========================================================================
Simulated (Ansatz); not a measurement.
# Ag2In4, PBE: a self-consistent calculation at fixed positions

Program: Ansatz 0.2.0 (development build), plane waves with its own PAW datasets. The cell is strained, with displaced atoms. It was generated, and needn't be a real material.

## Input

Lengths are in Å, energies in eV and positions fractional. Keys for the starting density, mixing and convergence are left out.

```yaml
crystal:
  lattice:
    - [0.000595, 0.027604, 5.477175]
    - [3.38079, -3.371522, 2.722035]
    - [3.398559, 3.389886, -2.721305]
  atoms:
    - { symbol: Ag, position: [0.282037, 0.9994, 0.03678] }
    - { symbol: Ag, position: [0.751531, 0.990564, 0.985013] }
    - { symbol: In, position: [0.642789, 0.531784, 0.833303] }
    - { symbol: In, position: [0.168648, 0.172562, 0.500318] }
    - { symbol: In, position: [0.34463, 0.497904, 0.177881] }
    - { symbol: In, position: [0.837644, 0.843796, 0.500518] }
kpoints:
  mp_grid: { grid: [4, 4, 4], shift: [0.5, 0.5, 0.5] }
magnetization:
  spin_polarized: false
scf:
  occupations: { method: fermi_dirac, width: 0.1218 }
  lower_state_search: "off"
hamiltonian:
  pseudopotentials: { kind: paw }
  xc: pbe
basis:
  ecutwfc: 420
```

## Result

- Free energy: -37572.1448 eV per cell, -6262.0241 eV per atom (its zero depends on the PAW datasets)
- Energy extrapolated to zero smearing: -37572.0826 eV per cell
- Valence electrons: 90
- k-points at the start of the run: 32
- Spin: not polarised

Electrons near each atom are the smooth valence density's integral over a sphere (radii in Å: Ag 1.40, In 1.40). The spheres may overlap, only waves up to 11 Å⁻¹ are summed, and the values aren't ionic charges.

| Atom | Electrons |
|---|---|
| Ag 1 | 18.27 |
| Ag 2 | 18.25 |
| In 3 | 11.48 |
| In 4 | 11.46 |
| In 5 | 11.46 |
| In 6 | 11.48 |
========================================================================

## WORK ITEM
When the line containing "5 | 11.46 |" is reached, include it and stop. Until then, output each line of the entries exactly as given, starting from the first.

## TASK ANSWER
Simulated (Ansatz); not a measurement.
# Ag2In4, PBE: a self-consistent calculation at fixed positions

Program: Ansatz 0.2.0 (development build), plane waves with its own PAW datasets. The cell is strained, with displaced atoms. It was generated, and needn't be a real material.

## Input

Lengths are in Å, energies in eV and positions fractional. Keys for the starting density, mixing and convergence are left out.

```yaml
crystal:
  lattice:
    - [0.000595, 0.027604, 5.477175]
    - [3.38079, -3.371522, 2.722035]
    - [3.398559, 3.389886, -2.721305]
  atoms:
    - { symbol: Ag, position: [0.282037, 0.9994, 0.03678] }
    - { symbol: Ag, position: [0.751531, 0.990564, 0.985013] }
    - { symbol: In, position: [0.642789, 0.531784, 0.833303] }
    - { symbol: In, position: [0.168648, 0.172562, 0.500318] }
    - { symbol: In, position: [0.34463, 0.497904, 0.177881] }
    - { symbol: In, position: [0.837644, 0.843796, 0.500518] }
kpoints:
  mp_grid: { grid: [4, 4, 4], shift: [0.5, 0.5, 0.5] }
magnetization:
  spin_polarized: false
scf:
  occupations: { method: fermi_dirac, width: 0.1218 }
  lower_state_search: "off"
hamiltonian:
  pseudopotentials: { kind: paw }
  xc: pbe
basis:
  ecutwfc: 420
```

## Result

- Free energy: -37572.1448 eV per cell, -6262.0241 eV per atom (its zero depends on the PAW datasets)
- Energy extrapolated to zero smearing: -37572.0826 eV per cell
- Valence electrons: 90
- k-points at the start of the run: 32
- Spin: not polarised

Electrons near each atom are the smooth valence density's integral over a sphere (radii in Å: Ag 1.40, In 1.40). The spheres may overlap, only waves up to 11 Å⁻¹ are summed, and the values aren't ionic charges.

| Atom | Electrons |
|---|---|
| Ag 1 | 18.27 |
| Ag 2 | 18.25 |
| In 3 | 11.48 |
| In 4 | 11.46 |
| In 5 | 11.46 |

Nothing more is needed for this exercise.